### Assignment
When you reach the line with "This cell was" in the data below, begin printing lines exactly, and stop once the line with "## Step 5: The" has been printed.

***** Listed records

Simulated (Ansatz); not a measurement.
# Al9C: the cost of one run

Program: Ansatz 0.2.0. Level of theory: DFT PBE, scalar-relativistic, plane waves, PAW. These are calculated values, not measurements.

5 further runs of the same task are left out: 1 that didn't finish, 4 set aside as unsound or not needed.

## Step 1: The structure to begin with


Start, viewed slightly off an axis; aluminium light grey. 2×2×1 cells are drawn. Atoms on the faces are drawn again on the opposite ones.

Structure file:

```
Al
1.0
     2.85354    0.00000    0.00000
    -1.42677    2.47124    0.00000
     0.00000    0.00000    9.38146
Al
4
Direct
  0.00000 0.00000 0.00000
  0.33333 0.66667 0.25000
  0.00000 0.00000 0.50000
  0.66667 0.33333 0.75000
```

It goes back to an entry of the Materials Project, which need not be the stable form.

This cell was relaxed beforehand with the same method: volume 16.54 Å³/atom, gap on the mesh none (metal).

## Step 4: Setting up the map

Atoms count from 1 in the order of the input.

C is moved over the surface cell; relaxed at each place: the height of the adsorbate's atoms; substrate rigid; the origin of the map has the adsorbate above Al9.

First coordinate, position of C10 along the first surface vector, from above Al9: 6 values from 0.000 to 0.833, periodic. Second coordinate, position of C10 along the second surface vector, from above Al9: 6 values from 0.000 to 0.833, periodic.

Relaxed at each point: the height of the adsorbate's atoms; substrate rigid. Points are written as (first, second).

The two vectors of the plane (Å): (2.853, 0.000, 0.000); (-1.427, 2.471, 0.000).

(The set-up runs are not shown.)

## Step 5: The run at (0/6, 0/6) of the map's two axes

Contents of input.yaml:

**********

### Answer space
This cell was relaxed beforehand with the same method: volume 16.54 Å³/atom, gap on the mesh none (metal).

## Step 4: Setting up the map

Atoms count from 1 in the order of the input.

C is moved over the surface cell; relaxed at each place: the height of the adsorbate's atoms; substrate rigid; the origin of the map has the adsorbate above Al9.

First coordinate, position of C10 along the first surface vector, from above Al9: 6 values from 0.000 to 0.833, periodic. Second coordinate, position of C10 along the second surface vector, from above Al9: 6 values from 0.000 to 0.833, periodic.

Relaxed at each point: the height of the adsorbate's atoms; substrate rigid. Points are written as (first, second).

The two vectors of the plane (Å): (2.853, 0.000, 0.000); (-1.427, 2.471, 0.000).

(The set-up runs are not shown.)

## Step 5: The run at (0/6, 0/6) of the map's two axes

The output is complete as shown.